- Assignment
The entries below contain a line with "(2) Tabulate bands" and a line with "2.69 | 5.50 |". Retype exactly everything from the first down to the second, both included, and nothing else.

□ □ □ □

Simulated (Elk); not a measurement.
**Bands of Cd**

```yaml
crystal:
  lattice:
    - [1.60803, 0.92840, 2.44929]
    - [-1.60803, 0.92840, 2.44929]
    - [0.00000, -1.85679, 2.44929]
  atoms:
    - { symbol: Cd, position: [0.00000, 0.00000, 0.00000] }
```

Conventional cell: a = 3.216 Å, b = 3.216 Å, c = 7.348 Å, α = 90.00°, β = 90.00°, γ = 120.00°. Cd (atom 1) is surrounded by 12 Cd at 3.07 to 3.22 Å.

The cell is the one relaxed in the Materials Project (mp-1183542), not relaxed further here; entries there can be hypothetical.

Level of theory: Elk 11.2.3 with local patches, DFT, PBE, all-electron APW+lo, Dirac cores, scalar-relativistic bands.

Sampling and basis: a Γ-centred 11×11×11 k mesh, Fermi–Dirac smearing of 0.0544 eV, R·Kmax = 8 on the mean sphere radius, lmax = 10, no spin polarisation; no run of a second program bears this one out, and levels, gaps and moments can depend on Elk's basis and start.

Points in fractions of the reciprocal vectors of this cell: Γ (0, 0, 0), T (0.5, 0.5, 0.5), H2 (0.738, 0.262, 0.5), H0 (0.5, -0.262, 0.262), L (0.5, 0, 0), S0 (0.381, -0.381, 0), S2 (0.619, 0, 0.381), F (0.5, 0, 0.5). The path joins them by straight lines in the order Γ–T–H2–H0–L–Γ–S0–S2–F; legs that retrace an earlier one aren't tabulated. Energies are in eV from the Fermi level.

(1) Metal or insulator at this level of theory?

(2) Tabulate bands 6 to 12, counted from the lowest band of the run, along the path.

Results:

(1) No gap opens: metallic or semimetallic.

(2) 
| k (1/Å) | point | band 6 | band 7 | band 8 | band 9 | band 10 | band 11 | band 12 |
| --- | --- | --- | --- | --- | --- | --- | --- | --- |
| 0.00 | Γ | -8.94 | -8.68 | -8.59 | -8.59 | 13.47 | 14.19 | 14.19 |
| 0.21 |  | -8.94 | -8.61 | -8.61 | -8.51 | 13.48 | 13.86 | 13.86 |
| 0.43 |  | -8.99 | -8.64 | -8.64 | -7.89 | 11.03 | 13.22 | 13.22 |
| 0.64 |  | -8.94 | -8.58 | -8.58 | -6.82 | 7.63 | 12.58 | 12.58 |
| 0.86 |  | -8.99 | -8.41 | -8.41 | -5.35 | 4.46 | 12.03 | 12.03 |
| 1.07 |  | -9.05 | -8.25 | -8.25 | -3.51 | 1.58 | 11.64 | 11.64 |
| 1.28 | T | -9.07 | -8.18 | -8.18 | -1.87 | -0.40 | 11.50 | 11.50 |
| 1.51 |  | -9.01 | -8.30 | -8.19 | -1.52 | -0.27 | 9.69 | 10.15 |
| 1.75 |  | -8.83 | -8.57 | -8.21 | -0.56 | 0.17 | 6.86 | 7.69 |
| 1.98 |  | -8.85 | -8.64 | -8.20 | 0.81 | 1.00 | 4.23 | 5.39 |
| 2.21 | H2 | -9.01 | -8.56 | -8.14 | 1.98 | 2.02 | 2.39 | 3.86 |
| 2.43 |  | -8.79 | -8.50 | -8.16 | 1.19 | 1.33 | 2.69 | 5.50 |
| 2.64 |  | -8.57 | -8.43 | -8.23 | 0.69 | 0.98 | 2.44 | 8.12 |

□ □ □ □

- Problem solution
(2) Tabulate bands 6 to 12, counted from the lowest band of the run, along the path.

Results:

(1) No gap opens: metallic or semimetallic.

(2) 
| k (1/Å) | point | band 6 | band 7 | band 8 | band 9 | band 10 | band 11 | band 12 |
| --- | --- | --- | --- | --- | --- | --- | --- | --- |
| 0.00 | Γ | -8.94 | -8.68 | -8.59 | -8.59 | 13.47 | 14.19 | 14.19 |
| 0.21 |  | -8.94 | -8.61 | -8.61 | -8.51 | 13.48 | 13.86 | 13.86 |
| 0.43 |  | -8.99 | -8.64 | -8.64 | -7.89 | 11.03 | 13.22 | 13.22 |
| 0.64 |  | -8.94 | -8.58 | -8.58 | -6.82 | 7.63 | 12.58 | 12.58 |
| 0.86 |  | -8.99 | -8.41 | -8.41 | -5.35 | 4.46 | 12.03 | 12.03 |
| 1.07 |  | -9.05 | -8.25 | -8.25 | -3.51 | 1.58 | 11.64 | 11.64 |
| 1.28 | T | -9.07 | -8.18 | -8.18 | -1.87 | -0.40 | 11.50 | 11.50 |
| 1.51 |  | -9.01 | -8.30 | -8.19 | -1.52 | -0.27 | 9.69 | 10.15 |
| 1.75 |  | -8.83 | -8.57 | -8.21 | -0.56 | 0.17 | 6.86 | 7.69 |
| 1.98 |  | -8.85 | -8.64 | -8.20 | 0.81 | 1.00 | 4.23 | 5.39 |
| 2.21 | H2 | -9.01 | -8.56 | -8.14 | 1.98 | 2.02 | 2.39 | 3.86 |
| 2.43 |  | -8.79 | -8.50 | -8.16 | 1.19 | 1.33 | 2.69 | 5.50 |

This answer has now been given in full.